------------------------------
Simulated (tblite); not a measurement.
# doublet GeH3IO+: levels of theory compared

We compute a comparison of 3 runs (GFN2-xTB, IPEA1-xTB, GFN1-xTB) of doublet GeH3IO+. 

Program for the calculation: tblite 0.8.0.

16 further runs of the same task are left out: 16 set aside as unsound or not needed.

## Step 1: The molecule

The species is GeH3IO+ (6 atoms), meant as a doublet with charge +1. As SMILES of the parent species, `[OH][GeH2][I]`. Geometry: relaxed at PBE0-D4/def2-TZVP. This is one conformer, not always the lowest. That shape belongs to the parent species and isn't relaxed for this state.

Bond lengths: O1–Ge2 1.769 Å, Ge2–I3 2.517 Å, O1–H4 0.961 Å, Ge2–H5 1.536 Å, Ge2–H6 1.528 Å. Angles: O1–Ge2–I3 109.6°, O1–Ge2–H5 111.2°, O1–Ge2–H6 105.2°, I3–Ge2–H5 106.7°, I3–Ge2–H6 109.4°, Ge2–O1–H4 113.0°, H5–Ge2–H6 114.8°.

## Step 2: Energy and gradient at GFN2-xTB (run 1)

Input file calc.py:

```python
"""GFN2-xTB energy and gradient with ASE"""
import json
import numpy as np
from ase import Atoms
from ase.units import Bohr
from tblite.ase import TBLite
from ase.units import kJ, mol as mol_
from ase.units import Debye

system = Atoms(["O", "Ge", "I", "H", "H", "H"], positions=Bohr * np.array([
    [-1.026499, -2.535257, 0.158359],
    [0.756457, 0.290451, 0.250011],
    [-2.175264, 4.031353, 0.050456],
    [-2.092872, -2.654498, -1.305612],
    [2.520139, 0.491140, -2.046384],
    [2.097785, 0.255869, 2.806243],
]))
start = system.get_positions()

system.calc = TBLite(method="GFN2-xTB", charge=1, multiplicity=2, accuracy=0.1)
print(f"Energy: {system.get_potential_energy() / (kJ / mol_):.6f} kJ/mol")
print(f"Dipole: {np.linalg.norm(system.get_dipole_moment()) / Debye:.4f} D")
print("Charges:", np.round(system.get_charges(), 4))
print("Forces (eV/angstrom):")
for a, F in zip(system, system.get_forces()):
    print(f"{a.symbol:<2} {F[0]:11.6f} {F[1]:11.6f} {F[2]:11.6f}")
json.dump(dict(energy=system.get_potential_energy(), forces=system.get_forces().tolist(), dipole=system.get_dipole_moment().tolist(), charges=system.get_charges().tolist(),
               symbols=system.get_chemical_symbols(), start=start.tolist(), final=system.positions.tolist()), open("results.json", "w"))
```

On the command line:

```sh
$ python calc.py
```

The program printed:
------------------------------

## ACTIVITY
Using the records above, output exactly the lines from the first through the line that contains "## Step 1: The molecule", with both of those included.

## ANSWER SPACE
Simulated (tblite); not a measurement.
# doublet GeH3IO+: levels of theory compared

We compute a comparison of 3 runs (GFN2-xTB, IPEA1-xTB, GFN1-xTB) of doublet GeH3IO+. 

Program for the calculation: tblite 0.8.0.

16 further runs of the same task are left out: 16 set aside as unsound or not needed.

## Step 1: The molecule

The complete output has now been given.